Supplied material:
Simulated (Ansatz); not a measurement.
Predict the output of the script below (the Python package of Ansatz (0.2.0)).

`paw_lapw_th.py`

Exercise: Your answer should be the full set of records, printed exactly.

Response area:
Simulated (Ansatz); not a measurement.
Predict the output of the script below (the Python package of Ansatz (0.2.0)).

`paw_lapw_th.py`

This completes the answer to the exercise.